-------------------------

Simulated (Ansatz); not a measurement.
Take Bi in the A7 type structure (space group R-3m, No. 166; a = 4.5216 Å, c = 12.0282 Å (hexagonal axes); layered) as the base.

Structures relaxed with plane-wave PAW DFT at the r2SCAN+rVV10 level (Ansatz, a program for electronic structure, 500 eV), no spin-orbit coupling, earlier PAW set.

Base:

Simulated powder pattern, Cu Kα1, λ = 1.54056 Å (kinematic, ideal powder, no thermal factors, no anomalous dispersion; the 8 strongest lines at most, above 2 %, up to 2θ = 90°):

-------------------------

#### [WORK INSTRUCTION]
In the records above, find the line containing "Take Bi in the" and restate word for word every line from the first through that one.

#### [EXERCISE RESPONSE]
Simulated (Ansatz); not a measurement.
Take Bi in the A7 type structure (space group R-3m, No. 166; a = 4.5216 Å, c = 12.0282 Å (hexagonal axes); layered) as the base.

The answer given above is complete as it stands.